=== Data to examine ===

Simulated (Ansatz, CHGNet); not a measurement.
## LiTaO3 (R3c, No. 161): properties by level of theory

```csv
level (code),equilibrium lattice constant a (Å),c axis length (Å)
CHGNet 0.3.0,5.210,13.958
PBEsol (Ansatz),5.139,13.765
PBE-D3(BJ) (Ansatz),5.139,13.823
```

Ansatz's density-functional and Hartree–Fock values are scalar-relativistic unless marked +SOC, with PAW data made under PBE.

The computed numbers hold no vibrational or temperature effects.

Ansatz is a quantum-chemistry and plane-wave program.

===

• Work order
Restate the whole set of entries exactly.

• Exercise result
Simulated (Ansatz, CHGNet); not a measurement.
## LiTaO3 (R3c, No. 161): properties by level of theory

```csv
level (code),equilibrium lattice constant a (Å),c axis length (Å)
CHGNet 0.3.0,5.210,13.958
PBEsol (Ansatz),5.139,13.765
PBE-D3(BJ) (Ansatz),5.139,13.823
```

Ansatz's density-functional and Hartree–Fock values are scalar-relativistic unless marked +SOC, with PAW data made under PBE.

The computed numbers hold no vibrational or temperature effects.

Ansatz is a quantum-chemistry and plane-wave program.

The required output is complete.